──────
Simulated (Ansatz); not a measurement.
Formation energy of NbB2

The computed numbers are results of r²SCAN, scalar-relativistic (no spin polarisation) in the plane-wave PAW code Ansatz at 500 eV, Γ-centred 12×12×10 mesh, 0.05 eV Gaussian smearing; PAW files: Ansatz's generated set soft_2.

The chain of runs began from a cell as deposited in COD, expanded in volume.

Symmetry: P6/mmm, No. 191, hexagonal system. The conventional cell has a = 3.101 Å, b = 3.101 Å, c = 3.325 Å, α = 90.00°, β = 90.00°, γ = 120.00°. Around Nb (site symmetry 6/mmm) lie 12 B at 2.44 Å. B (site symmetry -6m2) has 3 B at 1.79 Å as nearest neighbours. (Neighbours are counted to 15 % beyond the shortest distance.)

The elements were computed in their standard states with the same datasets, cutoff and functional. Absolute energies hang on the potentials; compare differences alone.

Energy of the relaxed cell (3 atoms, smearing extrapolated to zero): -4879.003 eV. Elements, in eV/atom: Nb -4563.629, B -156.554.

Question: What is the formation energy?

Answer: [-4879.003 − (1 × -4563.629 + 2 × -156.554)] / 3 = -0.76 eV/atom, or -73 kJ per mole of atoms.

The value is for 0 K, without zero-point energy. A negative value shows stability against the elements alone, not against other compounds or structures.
──────

= Exercise =
Give the listing again exactly as it appears.

= Worked solution =
Simulated (Ansatz); not a measurement.
Formation energy of NbB2

The computed numbers are results of r²SCAN, scalar-relativistic (no spin polarisation) in the plane-wave PAW code Ansatz at 500 eV, Γ-centred 12×12×10 mesh, 0.05 eV Gaussian smearing; PAW files: Ansatz's generated set soft_2.

The chain of runs began from a cell as deposited in COD, expanded in volume.

Symmetry: P6/mmm, No. 191, hexagonal system. The conventional cell has a = 3.101 Å, b = 3.101 Å, c = 3.325 Å, α = 90.00°, β = 90.00°, γ = 120.00°. Around Nb (site symmetry 6/mmm) lie 12 B at 2.44 Å. B (site symmetry -6m2) has 3 B at 1.79 Å as nearest neighbours. (Neighbours are counted to 15 % beyond the shortest distance.)

The elements were computed in their standard states with the same datasets, cutoff and functional. Absolute energies hang on the potentials; compare differences alone.

Energy of the relaxed cell (3 atoms, smearing extrapolated to zero): -4879.003 eV. Elements, in eV/atom: Nb -4563.629, B -156.554.

Question: What is the formation energy?

Answer: [-4879.003 − (1 × -4563.629 + 2 × -156.554)] / 3 = -0.76 eV/atom, or -73 kJ per mole of atoms.

The value is for 0 K, without zero-point energy. A negative value shows stability against the elements alone, not against other compounds or structures.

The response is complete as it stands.